*** Opening of Data shown ***

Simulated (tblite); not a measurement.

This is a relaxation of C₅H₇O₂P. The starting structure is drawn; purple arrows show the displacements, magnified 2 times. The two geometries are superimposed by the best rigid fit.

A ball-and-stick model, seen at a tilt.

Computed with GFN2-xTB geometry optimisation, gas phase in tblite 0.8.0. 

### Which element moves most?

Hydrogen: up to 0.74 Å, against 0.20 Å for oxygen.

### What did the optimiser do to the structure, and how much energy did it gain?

*** Close of Data shown ***

Only the lines above starting with the one with "### Which element moves most?" and going through the one with "Hydrogen: up to" are to be copied, word for word and with both ends kept.

### Which element moves most?

Hydrogen: up to 0.74 Å, against 0.20 Å for oxygen.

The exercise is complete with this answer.